# PROVIDED DATA:
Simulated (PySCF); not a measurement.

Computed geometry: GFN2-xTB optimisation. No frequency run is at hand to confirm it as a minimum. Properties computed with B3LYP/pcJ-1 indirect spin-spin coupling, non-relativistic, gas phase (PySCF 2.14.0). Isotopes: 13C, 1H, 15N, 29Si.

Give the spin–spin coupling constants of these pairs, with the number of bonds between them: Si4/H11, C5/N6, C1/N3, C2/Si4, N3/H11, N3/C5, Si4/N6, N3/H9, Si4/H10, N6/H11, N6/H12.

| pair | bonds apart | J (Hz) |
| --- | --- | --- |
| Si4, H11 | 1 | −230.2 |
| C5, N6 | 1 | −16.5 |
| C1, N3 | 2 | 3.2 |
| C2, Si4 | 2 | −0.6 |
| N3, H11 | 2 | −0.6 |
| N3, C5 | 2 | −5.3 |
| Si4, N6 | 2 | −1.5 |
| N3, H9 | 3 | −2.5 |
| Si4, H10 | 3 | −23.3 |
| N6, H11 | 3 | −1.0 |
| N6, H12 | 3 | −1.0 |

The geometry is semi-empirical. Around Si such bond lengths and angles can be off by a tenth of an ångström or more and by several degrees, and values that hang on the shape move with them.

# ACTIVITY:
Each line of the data is to be transcribed exactly.

# TASK RESULT:
Simulated (PySCF); not a measurement.

Computed geometry: GFN2-xTB optimisation. No frequency run is at hand to confirm it as a minimum. Properties computed with B3LYP/pcJ-1 indirect spin-spin coupling, non-relativistic, gas phase (PySCF 2.14.0). Isotopes: 13C, 1H, 15N, 29Si.

Give the spin–spin coupling constants of these pairs, with the number of bonds between them: Si4/H11, C5/N6, C1/N3, C2/Si4, N3/H11, N3/C5, Si4/N6, N3/H9, Si4/H10, N6/H11, N6/H12.

| pair | bonds apart | J (Hz) |
| --- | --- | --- |
| Si4, H11 | 1 | −230.2 |
| C5, N6 | 1 | −16.5 |
| C1, N3 | 2 | 3.2 |
| C2, Si4 | 2 | −0.6 |
| N3, H11 | 2 | −0.6 |
| N3, C5 | 2 | −5.3 |
| Si4, N6 | 2 | −1.5 |
| N3, H9 | 3 | −2.5 |
| Si4, H10 | 3 | −23.3 |
| N6, H11 | 3 | −1.0 |
| N6, H12 | 3 | −1.0 |

The geometry is semi-empirical. Around Si such bond lengths and angles can be off by a tenth of an ångström or more and by several degrees, and values that hang on the shape move with them.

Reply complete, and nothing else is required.